> **Entries provided**:
★ ★ ★ ★ ★ ★ ★
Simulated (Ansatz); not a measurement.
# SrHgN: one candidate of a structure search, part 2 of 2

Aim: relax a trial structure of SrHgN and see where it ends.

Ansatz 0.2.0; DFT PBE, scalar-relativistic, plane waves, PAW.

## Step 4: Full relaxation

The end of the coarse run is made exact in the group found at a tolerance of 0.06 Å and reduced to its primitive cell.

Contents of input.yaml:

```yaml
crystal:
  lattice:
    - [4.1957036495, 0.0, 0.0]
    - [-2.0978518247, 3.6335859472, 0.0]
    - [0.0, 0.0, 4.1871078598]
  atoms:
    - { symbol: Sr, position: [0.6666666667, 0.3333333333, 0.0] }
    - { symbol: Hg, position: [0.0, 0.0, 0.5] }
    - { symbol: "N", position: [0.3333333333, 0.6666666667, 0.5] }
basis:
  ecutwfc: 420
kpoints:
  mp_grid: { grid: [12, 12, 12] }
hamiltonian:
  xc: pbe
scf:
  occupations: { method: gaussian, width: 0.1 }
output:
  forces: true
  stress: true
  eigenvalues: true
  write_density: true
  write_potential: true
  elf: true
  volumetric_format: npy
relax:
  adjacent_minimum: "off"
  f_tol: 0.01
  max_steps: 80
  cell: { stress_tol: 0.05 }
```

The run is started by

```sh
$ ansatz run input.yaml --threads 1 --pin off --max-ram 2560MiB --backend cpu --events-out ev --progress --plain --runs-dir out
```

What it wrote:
★ ★ ★ ★ ★ ★ ★

> **Requirement**: Give an exact copy of the lines above, from the top of the records to the line that contains "The end of the", taking in both ends.

> **Answer area**:
Simulated (Ansatz); not a measurement.
# SrHgN: one candidate of a structure search, part 2 of 2

Aim: relax a trial structure of SrHgN and see where it ends.

Ansatz 0.2.0; DFT PBE, scalar-relativistic, plane waves, PAW.

## Step 4: Full relaxation

The end of the coarse run is made exact in the group found at a tolerance of 0.06 Å and reduced to its primitive cell.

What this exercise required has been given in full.